Requirement →
Print the listing exactly, but only as far as the line containing "Ansatz 0.2.0; DFT". The first line and that line are both included.

Supplied material →
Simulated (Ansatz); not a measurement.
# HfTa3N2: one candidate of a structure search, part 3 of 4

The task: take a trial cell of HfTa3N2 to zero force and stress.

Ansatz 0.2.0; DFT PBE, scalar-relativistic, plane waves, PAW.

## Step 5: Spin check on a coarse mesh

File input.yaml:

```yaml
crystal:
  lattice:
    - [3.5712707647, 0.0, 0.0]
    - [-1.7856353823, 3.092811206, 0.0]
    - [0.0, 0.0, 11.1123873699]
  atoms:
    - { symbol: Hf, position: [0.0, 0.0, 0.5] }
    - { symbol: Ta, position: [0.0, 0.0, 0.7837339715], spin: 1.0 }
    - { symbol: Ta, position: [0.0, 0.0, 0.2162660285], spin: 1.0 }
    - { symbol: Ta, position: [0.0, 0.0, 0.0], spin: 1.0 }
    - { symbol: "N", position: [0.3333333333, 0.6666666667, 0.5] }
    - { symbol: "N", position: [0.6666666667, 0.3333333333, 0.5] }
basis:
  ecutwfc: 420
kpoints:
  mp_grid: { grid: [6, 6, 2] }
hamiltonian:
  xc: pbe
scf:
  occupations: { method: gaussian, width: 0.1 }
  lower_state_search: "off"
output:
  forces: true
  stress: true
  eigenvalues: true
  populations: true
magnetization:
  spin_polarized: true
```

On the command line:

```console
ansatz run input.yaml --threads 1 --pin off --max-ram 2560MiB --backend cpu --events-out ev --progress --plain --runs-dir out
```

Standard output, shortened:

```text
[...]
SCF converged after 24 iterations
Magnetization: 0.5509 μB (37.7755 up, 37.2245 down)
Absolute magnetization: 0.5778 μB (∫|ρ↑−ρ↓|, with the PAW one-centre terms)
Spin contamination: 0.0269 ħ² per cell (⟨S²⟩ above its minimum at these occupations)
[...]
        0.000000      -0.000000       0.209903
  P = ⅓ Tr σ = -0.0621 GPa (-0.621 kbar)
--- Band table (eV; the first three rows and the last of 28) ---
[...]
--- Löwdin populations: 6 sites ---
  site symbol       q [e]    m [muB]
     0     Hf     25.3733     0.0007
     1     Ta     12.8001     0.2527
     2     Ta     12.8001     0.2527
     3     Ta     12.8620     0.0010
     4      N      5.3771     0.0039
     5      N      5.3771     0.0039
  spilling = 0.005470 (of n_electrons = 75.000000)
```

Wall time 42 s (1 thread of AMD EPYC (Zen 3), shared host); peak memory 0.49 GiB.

Task response →
Simulated (Ansatz); not a measurement.
# HfTa3N2: one candidate of a structure search, part 3 of 4

The task: take a trial cell of HfTa3N2 to zero force and stress.

Ansatz 0.2.0; DFT PBE, scalar-relativistic, plane waves, PAW.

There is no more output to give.